========

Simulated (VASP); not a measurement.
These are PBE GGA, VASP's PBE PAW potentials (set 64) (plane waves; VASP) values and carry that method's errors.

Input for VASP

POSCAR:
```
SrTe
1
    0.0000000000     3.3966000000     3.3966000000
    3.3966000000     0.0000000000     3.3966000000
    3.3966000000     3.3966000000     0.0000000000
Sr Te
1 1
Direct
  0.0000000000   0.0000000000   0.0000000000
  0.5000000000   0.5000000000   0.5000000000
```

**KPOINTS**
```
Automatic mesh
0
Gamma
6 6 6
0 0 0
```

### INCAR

========

### Work order
All of the material above should be transcribed exactly, with no line omitted.

### Exercise result
Simulated (VASP); not a measurement.
These are PBE GGA, VASP's PBE PAW potentials (set 64) (plane waves; VASP) values and carry that method's errors.

Input for VASP

POSCAR:
```
SrTe
1
    0.0000000000     3.3966000000     3.3966000000
    3.3966000000     0.0000000000     3.3966000000
    3.3966000000     3.3966000000     0.0000000000
Sr Te
1 1
Direct
  0.0000000000   0.0000000000   0.0000000000
  0.5000000000   0.5000000000   0.5000000000
```

**KPOINTS**
```
Automatic mesh
0
Gamma
6 6 6
0 0 0
```

### INCAR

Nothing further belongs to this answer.